## Required action
Set down, exactly as written, every line from the top of the records below to the line containing "Levels at points", both ends included, and no others.

## Dataset
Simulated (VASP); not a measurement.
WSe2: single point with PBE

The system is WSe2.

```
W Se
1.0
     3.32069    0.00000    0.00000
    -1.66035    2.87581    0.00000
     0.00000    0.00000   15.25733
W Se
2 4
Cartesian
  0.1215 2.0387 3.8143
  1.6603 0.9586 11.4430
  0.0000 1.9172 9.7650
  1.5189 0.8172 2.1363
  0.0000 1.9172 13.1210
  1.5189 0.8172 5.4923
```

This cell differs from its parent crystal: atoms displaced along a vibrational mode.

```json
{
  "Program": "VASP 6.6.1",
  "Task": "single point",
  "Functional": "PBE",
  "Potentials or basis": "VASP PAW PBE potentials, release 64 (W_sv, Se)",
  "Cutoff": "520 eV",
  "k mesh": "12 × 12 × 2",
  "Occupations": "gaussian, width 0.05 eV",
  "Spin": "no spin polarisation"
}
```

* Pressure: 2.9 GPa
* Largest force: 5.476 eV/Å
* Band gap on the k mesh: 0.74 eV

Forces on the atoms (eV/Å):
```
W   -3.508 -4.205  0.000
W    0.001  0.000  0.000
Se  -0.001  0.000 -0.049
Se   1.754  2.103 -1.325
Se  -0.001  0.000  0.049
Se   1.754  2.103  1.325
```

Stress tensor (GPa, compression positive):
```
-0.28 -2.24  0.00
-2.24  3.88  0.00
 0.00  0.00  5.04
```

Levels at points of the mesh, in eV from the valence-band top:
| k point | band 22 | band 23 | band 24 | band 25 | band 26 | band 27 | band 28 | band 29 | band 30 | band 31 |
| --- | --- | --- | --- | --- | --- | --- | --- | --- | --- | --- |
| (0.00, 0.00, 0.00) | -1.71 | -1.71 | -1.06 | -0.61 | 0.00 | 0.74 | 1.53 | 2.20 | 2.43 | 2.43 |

## Your solution
Simulated (VASP); not a measurement.
WSe2: single point with PBE

The system is WSe2.

```
W Se
1.0
     3.32069    0.00000    0.00000
    -1.66035    2.87581    0.00000
     0.00000    0.00000   15.25733
W Se
2 4
Cartesian
  0.1215 2.0387 3.8143
  1.6603 0.9586 11.4430
  0.0000 1.9172 9.7650
  1.5189 0.8172 2.1363
  0.0000 1.9172 13.1210
  1.5189 0.8172 5.4923
```

This cell differs from its parent crystal: atoms displaced along a vibrational mode.

```json
{
  "Program": "VASP 6.6.1",
  "Task": "single point",
  "Functional": "PBE",
  "Potentials or basis": "VASP PAW PBE potentials, release 64 (W_sv, Se)",
  "Cutoff": "520 eV",
  "k mesh": "12 × 12 × 2",
  "Occupations": "gaussian, width 0.05 eV",
  "Spin": "no spin polarisation"
}
```

* Pressure: 2.9 GPa
* Largest force: 5.476 eV/Å
* Band gap on the k mesh: 0.74 eV

Forces on the atoms (eV/Å):
```
W   -3.508 -4.205  0.000
W    0.001  0.000  0.000
Se  -0.001  0.000 -0.049
Se   1.754  2.103 -1.325
Se  -0.001  0.000  0.049
Se   1.754  2.103  1.325
```

Stress tensor (GPa, compression positive):
```
-0.28 -2.24  0.00
-2.24  3.88  0.00
 0.00  0.00  5.04
```

Levels at points of the mesh, in eV from the valence-band top:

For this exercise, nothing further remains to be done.